#### [Required action]
Among the entries that follow, the required portion opens with the line containing "the withheld one." and closes with the line containing "gave 1.71 N/m.". Give that portion again exactly, and nothing else.

#### [Dataset]
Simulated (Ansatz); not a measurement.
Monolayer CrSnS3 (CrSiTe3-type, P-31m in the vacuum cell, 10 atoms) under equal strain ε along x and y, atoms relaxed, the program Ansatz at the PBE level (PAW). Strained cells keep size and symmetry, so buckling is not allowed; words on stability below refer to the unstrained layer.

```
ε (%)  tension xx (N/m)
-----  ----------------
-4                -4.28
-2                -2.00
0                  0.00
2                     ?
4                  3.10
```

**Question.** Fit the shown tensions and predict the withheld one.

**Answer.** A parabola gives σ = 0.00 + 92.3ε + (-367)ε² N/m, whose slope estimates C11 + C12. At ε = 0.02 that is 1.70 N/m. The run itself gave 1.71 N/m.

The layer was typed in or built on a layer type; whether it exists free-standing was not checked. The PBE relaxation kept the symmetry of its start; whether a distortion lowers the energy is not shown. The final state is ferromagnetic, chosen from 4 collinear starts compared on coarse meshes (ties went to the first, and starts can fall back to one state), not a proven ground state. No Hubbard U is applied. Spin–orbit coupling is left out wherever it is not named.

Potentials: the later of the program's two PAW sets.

#### [Problem solution]
**Question.** Fit the shown tensions and predict the withheld one.

**Answer.** A parabola gives σ = 0.00 + 92.3ε + (-367)ε² N/m, whose slope estimates C11 + C12. At ε = 0.02 that is 1.70 N/m. The run itself gave 1.71 N/m.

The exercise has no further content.